Dataset
==========

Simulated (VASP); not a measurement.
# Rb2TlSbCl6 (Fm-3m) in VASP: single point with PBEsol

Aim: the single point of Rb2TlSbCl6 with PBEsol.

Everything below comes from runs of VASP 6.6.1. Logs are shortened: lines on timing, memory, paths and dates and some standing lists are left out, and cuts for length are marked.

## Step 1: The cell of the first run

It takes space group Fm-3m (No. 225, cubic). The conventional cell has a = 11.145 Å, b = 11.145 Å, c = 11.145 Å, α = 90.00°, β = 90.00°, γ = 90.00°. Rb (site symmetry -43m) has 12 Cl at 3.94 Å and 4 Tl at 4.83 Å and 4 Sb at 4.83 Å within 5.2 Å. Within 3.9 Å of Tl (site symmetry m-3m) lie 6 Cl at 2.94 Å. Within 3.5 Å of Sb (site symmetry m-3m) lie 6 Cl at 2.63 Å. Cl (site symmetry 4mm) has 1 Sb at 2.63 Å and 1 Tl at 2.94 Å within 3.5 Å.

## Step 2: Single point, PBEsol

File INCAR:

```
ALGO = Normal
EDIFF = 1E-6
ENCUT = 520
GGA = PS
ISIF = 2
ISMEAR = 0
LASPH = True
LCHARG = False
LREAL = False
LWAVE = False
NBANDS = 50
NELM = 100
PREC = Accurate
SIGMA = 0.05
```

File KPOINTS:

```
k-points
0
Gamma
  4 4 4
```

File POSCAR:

==========

Write the listing out again, word for word, in its entirety.

Simulated (VASP); not a measurement.
# Rb2TlSbCl6 (Fm-3m) in VASP: single point with PBEsol

Aim: the single point of Rb2TlSbCl6 with PBEsol.

Everything below comes from runs of VASP 6.6.1. Logs are shortened: lines on timing, memory, paths and dates and some standing lists are left out, and cuts for length are marked.

## Step 1: The cell of the first run

It takes space group Fm-3m (No. 225, cubic). The conventional cell has a = 11.145 Å, b = 11.145 Å, c = 11.145 Å, α = 90.00°, β = 90.00°, γ = 90.00°. Rb (site symmetry -43m) has 12 Cl at 3.94 Å and 4 Tl at 4.83 Å and 4 Sb at 4.83 Å within 5.2 Å. Within 3.9 Å of Tl (site symmetry m-3m) lie 6 Cl at 2.94 Å. Within 3.5 Å of Sb (site symmetry m-3m) lie 6 Cl at 2.63 Å. Cl (site symmetry 4mm) has 1 Sb at 2.63 Å and 1 Tl at 2.94 Å within 3.5 Å.

## Step 2: Single point, PBEsol

File INCAR:

```
ALGO = Normal
EDIFF = 1E-6
ENCUT = 520
GGA = PS
ISIF = 2
ISMEAR = 0
LASPH = True
LCHARG = False
LREAL = False
LWAVE = False
NBANDS = 50
NELM = 100
PREC = Accurate
SIGMA = 0.05
```

File KPOINTS:

```
k-points
0
Gamma
  4 4 4
```

File POSCAR:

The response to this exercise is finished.